Work item => Transcribe exactly each line of the entries, from the opening line to the line with "spin-orbit coupling |", with both of those lines included.

Data =>

.....

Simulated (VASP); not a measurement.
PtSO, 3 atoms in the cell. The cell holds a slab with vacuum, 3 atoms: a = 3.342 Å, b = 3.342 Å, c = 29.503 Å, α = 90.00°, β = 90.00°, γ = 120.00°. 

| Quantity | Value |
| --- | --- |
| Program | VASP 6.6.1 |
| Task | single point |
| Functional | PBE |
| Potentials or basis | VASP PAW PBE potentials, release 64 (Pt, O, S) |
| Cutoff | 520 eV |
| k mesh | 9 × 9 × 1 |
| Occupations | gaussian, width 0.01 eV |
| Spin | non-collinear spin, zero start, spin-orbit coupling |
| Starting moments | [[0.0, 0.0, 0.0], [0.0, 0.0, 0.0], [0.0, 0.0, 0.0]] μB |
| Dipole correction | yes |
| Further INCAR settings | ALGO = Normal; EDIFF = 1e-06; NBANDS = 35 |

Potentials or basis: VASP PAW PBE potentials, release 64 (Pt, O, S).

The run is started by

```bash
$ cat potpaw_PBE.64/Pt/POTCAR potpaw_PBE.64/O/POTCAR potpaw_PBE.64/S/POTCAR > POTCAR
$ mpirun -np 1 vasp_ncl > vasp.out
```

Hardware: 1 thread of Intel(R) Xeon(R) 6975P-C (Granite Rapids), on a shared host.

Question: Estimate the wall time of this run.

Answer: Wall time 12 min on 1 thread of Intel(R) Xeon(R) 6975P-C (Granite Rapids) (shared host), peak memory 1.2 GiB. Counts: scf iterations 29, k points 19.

.....

Task answer =>
Simulated (VASP); not a measurement.
PtSO, 3 atoms in the cell. The cell holds a slab with vacuum, 3 atoms: a = 3.342 Å, b = 3.342 Å, c = 29.503 Å, α = 90.00°, β = 90.00°, γ = 120.00°. 

| Quantity | Value |
| --- | --- |
| Program | VASP 6.6.1 |
| Task | single point |
| Functional | PBE |
| Potentials or basis | VASP PAW PBE potentials, release 64 (Pt, O, S) |
| Cutoff | 520 eV |
| k mesh | 9 × 9 × 1 |
| Occupations | gaussian, width 0.01 eV |
| Spin | non-collinear spin, zero start, spin-orbit coupling |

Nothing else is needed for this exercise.